■ Activity: Write out each line of the material again, word for word.

■ Supplied information:
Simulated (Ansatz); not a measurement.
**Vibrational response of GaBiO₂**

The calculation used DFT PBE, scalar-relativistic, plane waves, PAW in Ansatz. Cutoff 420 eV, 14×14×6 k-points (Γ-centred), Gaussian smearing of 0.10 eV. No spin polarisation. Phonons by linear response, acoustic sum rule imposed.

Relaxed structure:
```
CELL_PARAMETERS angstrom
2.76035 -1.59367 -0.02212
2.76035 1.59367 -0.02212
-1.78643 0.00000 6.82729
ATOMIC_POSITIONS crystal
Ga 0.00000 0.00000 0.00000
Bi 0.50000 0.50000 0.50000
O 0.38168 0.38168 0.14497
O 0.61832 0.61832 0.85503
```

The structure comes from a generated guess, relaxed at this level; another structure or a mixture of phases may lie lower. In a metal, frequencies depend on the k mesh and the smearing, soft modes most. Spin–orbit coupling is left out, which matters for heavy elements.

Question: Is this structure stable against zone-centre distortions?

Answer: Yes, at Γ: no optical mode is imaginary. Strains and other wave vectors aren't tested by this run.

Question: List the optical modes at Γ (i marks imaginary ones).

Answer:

■ Written reply:
Simulated (Ansatz); not a measurement.
**Vibrational response of GaBiO₂**

The calculation used DFT PBE, scalar-relativistic, plane waves, PAW in Ansatz. Cutoff 420 eV, 14×14×6 k-points (Γ-centred), Gaussian smearing of 0.10 eV. No spin polarisation. Phonons by linear response, acoustic sum rule imposed.

Relaxed structure:
```
CELL_PARAMETERS angstrom
2.76035 -1.59367 -0.02212
2.76035 1.59367 -0.02212
-1.78643 0.00000 6.82729
ATOMIC_POSITIONS crystal
Ga 0.00000 0.00000 0.00000
Bi 0.50000 0.50000 0.50000
O 0.38168 0.38168 0.14497
O 0.61832 0.61832 0.85503
```

The structure comes from a generated guess, relaxed at this level; another structure or a mixture of phases may lie lower. In a metal, frequencies depend on the k mesh and the smearing, soft modes most. Spin–orbit coupling is left out, which matters for heavy elements.

Question: Is this structure stable against zone-centre distortions?

Answer: Yes, at Γ: no optical mode is imaginary. Strains and other wave vectors aren't tested by this run.

Question: List the optical modes at Γ (i marks imaginary ones).

Answer:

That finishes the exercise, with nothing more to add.